• _Assignment_: Reproduce all records below exactly.

****
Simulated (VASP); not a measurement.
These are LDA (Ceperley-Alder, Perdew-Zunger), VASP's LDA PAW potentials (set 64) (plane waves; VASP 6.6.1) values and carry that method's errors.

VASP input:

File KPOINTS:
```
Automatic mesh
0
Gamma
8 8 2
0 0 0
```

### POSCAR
****

• _Answer section_:
Simulated (VASP); not a measurement.
These are LDA (Ceperley-Alder, Perdew-Zunger), VASP's LDA PAW potentials (set 64) (plane waves; VASP 6.6.1) values and carry that method's errors.

VASP input:

File KPOINTS:
```
Automatic mesh
0
Gamma
8 8 2
0 0 0
```

### POSCAR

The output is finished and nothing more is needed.